*** Opening SUPPLIED MATERIAL ***

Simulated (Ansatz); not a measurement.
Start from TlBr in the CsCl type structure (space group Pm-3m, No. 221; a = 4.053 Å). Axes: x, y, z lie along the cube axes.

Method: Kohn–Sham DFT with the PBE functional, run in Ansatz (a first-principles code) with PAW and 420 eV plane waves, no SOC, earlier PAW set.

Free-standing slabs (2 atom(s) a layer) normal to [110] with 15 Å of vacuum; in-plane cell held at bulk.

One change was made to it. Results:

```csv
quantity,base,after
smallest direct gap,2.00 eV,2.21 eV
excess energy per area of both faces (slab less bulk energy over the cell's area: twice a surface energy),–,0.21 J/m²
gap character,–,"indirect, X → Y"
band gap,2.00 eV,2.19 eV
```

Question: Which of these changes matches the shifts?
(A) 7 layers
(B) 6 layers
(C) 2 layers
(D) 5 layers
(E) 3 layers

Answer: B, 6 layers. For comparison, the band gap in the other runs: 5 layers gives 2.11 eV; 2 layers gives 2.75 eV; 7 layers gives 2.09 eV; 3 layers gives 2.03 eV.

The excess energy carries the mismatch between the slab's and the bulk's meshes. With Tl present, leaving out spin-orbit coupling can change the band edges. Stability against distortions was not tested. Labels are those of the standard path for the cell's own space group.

*** Closing SUPPLIED MATERIAL ***

## BRIEF:
Looking at the data above, write out exactly the lines that start at the one containing "Method: Kohn–Sham DFT" and end at the one containing "Answer: B, 6"; include both and nothing beyond.

## RESPONSE:
Method: Kohn–Sham DFT with the PBE functional, run in Ansatz (a first-principles code) with PAW and 420 eV plane waves, no SOC, earlier PAW set.

Free-standing slabs (2 atom(s) a layer) normal to [110] with 15 Å of vacuum; in-plane cell held at bulk.

One change was made to it. Results:

```csv
quantity,base,after
smallest direct gap,2.00 eV,2.21 eV
excess energy per area of both faces (slab less bulk energy over the cell's area: twice a surface energy),–,0.21 J/m²
gap character,–,"indirect, X → Y"
band gap,2.00 eV,2.19 eV
```

Question: Which of these changes matches the shifts?
(A) 7 layers
(B) 6 layers
(C) 2 layers
(D) 5 layers
(E) 3 layers

Answer: B, 6 layers. For comparison, the band gap in the other runs: 5 layers gives 2.11 eV; 2 layers gives 2.75 eV; 7 layers gives 2.09 eV; 3 layers gives 2.03 eV.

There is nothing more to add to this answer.